- [Provided material]:
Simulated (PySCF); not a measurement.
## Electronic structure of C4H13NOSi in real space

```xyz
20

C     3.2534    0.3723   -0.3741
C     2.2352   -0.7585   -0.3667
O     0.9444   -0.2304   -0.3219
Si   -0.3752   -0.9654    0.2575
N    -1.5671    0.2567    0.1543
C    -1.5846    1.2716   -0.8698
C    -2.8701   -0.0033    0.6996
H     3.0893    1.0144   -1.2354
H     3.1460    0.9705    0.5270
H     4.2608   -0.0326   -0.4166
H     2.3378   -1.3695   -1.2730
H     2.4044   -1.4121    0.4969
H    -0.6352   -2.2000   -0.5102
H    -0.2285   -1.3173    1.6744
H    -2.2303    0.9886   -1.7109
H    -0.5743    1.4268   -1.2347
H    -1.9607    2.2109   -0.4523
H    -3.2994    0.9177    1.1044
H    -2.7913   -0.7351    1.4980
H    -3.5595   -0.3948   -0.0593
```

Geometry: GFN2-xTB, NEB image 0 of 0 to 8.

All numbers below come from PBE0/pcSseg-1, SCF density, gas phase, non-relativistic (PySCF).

- [Brief]:
Each line from the beginning of the entries to the line with "Geometry: GFN2-xTB, NEB image 0 of 0 to 8." must be repeated exactly, with both end lines kept and no other lines given.

- [Problem solution]:
Simulated (PySCF); not a measurement.
## Electronic structure of C4H13NOSi in real space

```xyz
20

C     3.2534    0.3723   -0.3741
C     2.2352   -0.7585   -0.3667
O     0.9444   -0.2304   -0.3219
Si   -0.3752   -0.9654    0.2575
N    -1.5671    0.2567    0.1543
C    -1.5846    1.2716   -0.8698
C    -2.8701   -0.0033    0.6996
H     3.0893    1.0144   -1.2354
H     3.1460    0.9705    0.5270
H     4.2608   -0.0326   -0.4166
H     2.3378   -1.3695   -1.2730
H     2.4044   -1.4121    0.4969
H    -0.6352   -2.2000   -0.5102
H    -0.2285   -1.3173    1.6744
H    -2.2303    0.9886   -1.7109
H    -0.5743    1.4268   -1.2347
H    -1.9607    2.2109   -0.4523
H    -3.2994    0.9177    1.1044
H    -2.7913   -0.7351    1.4980
H    -3.5595   -0.3948   -0.0593
```

Geometry: GFN2-xTB, NEB image 0 of 0 to 8.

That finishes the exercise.